Required action - Locate, in the data below, the line that contains "POTCAR, in this" and the line that contains "Output of the"; reproduce exactly those two lines and every line between them, nothing more.

Data under study -
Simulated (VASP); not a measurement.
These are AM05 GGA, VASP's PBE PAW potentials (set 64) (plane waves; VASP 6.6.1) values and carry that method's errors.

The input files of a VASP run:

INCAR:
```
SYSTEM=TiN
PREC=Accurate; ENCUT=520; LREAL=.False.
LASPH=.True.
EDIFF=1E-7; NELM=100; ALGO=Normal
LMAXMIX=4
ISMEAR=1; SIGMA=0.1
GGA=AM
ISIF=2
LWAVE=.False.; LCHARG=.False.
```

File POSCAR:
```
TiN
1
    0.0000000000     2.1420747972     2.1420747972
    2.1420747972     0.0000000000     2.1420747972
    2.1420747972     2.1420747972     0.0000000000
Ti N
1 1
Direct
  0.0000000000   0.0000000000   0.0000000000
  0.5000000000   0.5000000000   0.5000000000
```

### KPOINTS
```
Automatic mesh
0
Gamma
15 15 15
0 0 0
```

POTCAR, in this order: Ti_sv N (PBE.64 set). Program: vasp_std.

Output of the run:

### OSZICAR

Written reply -
POTCAR, in this order: Ti_sv N (PBE.64 set). Program: vasp_std.

Output of the run:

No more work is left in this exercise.